TASK ITEM
Word for word, write out all of the data below.

○ ○ ○

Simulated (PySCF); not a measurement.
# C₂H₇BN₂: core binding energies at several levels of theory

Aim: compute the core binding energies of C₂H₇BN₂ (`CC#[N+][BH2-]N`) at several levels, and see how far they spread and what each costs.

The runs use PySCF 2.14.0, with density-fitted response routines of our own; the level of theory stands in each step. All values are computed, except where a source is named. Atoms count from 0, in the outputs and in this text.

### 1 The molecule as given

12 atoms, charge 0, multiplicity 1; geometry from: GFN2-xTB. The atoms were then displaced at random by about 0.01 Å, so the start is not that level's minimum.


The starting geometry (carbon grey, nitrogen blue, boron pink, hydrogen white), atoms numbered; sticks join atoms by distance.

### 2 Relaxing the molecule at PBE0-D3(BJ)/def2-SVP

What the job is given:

○ ○ ○

TASK RESULT
Simulated (PySCF); not a measurement.
# C₂H₇BN₂: core binding energies at several levels of theory

Aim: compute the core binding energies of C₂H₇BN₂ (`CC#[N+][BH2-]N`) at several levels, and see how far they spread and what each costs.

The runs use PySCF 2.14.0, with density-fitted response routines of our own; the level of theory stands in each step. All values are computed, except where a source is named. Atoms count from 0, in the outputs and in this text.

### 1 The molecule as given

12 atoms, charge 0, multiplicity 1; geometry from: GFN2-xTB. The atoms were then displaced at random by about 0.01 Å, so the start is not that level's minimum.


The starting geometry (carbon grey, nitrogen blue, boron pink, hydrogen white), atoms numbered; sticks join atoms by distance.

### 2 Relaxing the molecule at PBE0-D3(BJ)/def2-SVP

What the job is given:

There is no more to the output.